Input data:
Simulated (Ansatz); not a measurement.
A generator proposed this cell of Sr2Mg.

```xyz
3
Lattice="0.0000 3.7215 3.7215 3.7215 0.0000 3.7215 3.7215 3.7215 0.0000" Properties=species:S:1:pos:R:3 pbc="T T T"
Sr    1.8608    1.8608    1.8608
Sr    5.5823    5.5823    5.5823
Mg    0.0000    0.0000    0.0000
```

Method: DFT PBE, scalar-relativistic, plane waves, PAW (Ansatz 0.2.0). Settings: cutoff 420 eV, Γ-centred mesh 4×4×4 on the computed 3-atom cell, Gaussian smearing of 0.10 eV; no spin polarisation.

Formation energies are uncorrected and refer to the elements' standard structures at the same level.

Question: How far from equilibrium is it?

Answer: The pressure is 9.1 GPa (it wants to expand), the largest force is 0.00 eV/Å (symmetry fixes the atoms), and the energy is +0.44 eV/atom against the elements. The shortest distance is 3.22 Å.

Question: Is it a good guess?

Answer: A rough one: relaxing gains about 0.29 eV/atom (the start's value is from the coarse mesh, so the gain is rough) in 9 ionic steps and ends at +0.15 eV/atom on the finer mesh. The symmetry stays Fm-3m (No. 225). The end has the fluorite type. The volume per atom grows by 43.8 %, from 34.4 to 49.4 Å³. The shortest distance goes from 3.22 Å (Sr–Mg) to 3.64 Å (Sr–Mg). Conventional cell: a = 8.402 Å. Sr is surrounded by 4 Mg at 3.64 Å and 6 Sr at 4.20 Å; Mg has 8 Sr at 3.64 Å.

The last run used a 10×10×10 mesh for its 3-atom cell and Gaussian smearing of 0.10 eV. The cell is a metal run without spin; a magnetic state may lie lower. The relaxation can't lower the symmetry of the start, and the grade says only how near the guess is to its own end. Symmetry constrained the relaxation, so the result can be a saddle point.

Assigned task: Above this instruction are the records; retype exactly the lines from the one containing "Answer: The pressure" up to and including the one containing "Question: Is it a good guess?".

Exercise solution:
Answer: The pressure is 9.1 GPa (it wants to expand), the largest force is 0.00 eV/Å (symmetry fixes the atoms), and the energy is +0.44 eV/atom against the elements. The shortest distance is 3.22 Å.

Question: Is it a good guess?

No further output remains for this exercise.